PROVIDED INFORMATION:
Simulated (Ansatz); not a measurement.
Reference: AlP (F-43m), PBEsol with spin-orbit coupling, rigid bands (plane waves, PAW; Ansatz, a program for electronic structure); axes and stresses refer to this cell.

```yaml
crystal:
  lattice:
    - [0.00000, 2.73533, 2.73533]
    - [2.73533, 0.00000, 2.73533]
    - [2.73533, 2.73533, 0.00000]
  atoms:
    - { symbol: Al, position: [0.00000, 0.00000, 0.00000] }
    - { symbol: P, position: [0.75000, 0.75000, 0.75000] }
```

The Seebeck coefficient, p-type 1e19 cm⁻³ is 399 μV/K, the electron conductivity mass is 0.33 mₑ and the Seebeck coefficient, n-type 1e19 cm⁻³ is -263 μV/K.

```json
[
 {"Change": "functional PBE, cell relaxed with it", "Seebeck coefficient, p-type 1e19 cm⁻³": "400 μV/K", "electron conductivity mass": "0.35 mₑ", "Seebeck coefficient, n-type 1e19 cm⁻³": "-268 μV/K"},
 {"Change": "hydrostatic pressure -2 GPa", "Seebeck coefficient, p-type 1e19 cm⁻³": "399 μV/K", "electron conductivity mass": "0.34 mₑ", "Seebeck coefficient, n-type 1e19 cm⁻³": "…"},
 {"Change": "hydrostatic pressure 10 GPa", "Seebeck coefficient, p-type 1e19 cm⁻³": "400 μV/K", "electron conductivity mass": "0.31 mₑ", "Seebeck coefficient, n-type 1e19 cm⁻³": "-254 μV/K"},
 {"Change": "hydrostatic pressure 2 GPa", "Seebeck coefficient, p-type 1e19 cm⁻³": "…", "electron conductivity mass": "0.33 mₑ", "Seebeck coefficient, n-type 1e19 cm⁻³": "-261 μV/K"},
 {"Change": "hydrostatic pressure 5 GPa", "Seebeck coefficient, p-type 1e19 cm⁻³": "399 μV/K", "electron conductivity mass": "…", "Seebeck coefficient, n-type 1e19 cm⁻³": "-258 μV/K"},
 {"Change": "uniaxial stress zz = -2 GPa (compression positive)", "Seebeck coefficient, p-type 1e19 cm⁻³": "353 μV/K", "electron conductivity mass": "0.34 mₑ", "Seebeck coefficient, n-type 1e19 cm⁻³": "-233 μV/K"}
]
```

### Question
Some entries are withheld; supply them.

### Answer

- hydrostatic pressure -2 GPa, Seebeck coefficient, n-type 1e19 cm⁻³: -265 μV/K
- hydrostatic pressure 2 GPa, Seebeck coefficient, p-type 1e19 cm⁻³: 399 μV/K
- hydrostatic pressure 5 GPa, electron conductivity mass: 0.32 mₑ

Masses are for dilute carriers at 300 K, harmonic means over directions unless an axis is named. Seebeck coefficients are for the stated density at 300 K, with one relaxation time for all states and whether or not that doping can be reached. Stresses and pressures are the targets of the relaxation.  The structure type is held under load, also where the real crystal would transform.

TASK ITEM: Extract from the records above the lines from the one containing "Some entries are withheld; supply them." to the one containing "- hydrostatic pressure 5", both lines included, exactly as they appear and with nothing else.

ANSWER BOX:
Some entries are withheld; supply them.

### Answer

- hydrostatic pressure -2 GPa, Seebeck coefficient, n-type 1e19 cm⁻³: -265 μV/K
- hydrostatic pressure 2 GPa, Seebeck coefficient, p-type 1e19 cm⁻³: 399 μV/K
- hydrostatic pressure 5 GPa, electron conductivity mass: 0.32 mₑ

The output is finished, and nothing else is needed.